Data to examine:
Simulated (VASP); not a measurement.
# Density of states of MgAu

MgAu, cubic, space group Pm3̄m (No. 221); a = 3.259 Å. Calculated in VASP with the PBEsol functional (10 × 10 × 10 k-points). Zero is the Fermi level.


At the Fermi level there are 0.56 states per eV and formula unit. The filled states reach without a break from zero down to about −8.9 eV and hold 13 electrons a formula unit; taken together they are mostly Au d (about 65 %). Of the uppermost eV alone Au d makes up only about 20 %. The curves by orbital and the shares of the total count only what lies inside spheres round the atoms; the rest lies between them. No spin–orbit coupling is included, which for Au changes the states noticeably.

Work item: Every line from the top of the material above through the line holding "MgAu, cubic, space" should be reproduced word for word, and nothing beyond it.

Written response:
Simulated (VASP); not a measurement.
# Density of states of MgAu

MgAu, cubic, space group Pm3̄m (No. 221); a = 3.259 Å. Calculated in VASP with the PBEsol functional (10 × 10 × 10 k-points). Zero is the Fermi level.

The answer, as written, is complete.